↓↓↓

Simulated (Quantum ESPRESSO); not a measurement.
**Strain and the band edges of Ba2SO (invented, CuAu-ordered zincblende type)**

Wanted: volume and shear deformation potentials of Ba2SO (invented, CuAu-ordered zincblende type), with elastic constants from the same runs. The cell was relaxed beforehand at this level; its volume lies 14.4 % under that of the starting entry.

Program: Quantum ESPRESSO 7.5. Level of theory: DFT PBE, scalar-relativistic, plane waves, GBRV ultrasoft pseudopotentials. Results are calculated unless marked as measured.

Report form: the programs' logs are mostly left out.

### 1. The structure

↑↑↑

BRIEF – The full listing is to be printed again exactly as it stands.

TASK OUTPUT –
Simulated (Quantum ESPRESSO); not a measurement.
**Strain and the band edges of Ba2SO (invented, CuAu-ordered zincblende type)**

Wanted: volume and shear deformation potentials of Ba2SO (invented, CuAu-ordered zincblende type), with elastic constants from the same runs. The cell was relaxed beforehand at this level; its volume lies 14.4 % under that of the starting entry.

Program: Quantum ESPRESSO 7.5. Level of theory: DFT PBE, scalar-relativistic, plane waves, GBRV ultrasoft pseudopotentials. Results are calculated unless marked as measured.

Report form: the programs' logs are mostly left out.

### 1. The structure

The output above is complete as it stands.